*** INFORMATION GIVEN Section Begins ***
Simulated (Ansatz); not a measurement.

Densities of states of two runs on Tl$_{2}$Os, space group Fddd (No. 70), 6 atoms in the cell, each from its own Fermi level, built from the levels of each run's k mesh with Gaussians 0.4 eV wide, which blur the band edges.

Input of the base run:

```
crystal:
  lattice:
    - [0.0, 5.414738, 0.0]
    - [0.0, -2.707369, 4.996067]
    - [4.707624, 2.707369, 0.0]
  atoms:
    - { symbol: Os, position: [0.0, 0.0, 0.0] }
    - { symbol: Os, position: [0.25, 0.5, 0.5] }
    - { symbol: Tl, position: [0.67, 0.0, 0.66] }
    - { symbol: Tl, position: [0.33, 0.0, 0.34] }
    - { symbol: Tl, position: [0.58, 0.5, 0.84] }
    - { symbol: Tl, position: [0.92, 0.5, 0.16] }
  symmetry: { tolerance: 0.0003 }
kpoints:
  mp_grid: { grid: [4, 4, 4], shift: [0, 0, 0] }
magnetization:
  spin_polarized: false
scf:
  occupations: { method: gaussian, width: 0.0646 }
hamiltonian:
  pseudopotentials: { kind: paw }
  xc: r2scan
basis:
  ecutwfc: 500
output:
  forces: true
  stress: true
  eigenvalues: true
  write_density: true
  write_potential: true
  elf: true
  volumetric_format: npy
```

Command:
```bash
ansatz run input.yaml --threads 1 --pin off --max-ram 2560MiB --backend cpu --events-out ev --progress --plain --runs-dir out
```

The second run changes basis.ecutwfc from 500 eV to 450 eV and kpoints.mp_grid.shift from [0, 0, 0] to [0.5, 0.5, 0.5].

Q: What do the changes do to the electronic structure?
*** INFORMATION GIVEN Section Ends ***

> _REQUIRED ACTION_: Output the material verbatim, including every line.

> _WORKED SOLUTION_:
Simulated (Ansatz); not a measurement.

Densities of states of two runs on Tl$_{2}$Os, space group Fddd (No. 70), 6 atoms in the cell, each from its own Fermi level, built from the levels of each run's k mesh with Gaussians 0.4 eV wide, which blur the band edges.

Input of the base run:

```
crystal:
  lattice:
    - [0.0, 5.414738, 0.0]
    - [0.0, -2.707369, 4.996067]
    - [4.707624, 2.707369, 0.0]
  atoms:
    - { symbol: Os, position: [0.0, 0.0, 0.0] }
    - { symbol: Os, position: [0.25, 0.5, 0.5] }
    - { symbol: Tl, position: [0.67, 0.0, 0.66] }
    - { symbol: Tl, position: [0.33, 0.0, 0.34] }
    - { symbol: Tl, position: [0.58, 0.5, 0.84] }
    - { symbol: Tl, position: [0.92, 0.5, 0.16] }
  symmetry: { tolerance: 0.0003 }
kpoints:
  mp_grid: { grid: [4, 4, 4], shift: [0, 0, 0] }
magnetization:
  spin_polarized: false
scf:
  occupations: { method: gaussian, width: 0.0646 }
hamiltonian:
  pseudopotentials: { kind: paw }
  xc: r2scan
basis:
  ecutwfc: 500
output:
  forces: true
  stress: true
  eigenvalues: true
  write_density: true
  write_potential: true
  elf: true
  volumetric_format: npy
```

Command:
```bash
ansatz run input.yaml --threads 1 --pin off --max-ram 2560MiB --backend cpu --events-out ev --progress --plain --runs-dir out
```

The second run changes basis.ecutwfc from 500 eV to 450 eV and kpoints.mp_grid.shift from [0, 0, 0] to [0.5, 0.5, 0.5].

Q: What do the changes do to the electronic structure?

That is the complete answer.